DATA FOR ANALYSIS ::
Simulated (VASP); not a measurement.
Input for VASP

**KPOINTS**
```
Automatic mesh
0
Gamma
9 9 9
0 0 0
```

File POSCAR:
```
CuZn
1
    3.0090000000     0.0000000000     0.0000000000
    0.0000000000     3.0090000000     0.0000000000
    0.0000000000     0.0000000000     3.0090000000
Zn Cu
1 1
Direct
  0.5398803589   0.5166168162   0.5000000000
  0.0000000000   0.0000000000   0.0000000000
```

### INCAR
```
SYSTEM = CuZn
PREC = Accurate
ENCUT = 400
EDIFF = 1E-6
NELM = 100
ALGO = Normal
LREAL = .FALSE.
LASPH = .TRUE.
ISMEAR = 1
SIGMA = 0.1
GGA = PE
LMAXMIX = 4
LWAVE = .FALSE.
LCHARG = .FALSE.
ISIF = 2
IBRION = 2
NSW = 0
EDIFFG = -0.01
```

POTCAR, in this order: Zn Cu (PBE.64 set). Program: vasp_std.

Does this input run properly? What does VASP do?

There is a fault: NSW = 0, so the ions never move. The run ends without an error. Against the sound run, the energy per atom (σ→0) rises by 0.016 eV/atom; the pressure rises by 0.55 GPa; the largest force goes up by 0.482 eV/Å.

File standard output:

WORK TASK :: Repeat exactly the lines of the listing above, from the one with "POTCAR, in this" down to the one with "There is a fault: NSW"; both of those lines belong in the range.

TASK RESULT ::
POTCAR, in this order: Zn Cu (PBE.64 set). Program: vasp_std.

Does this input run properly? What does VASP do?

There is a fault: NSW = 0, so the ions never move. The run ends without an error. Against the sound run, the energy per atom (σ→0) rises by 0.016 eV/atom; the pressure rises by 0.55 GPa; the largest force goes up by 0.482 eV/Å.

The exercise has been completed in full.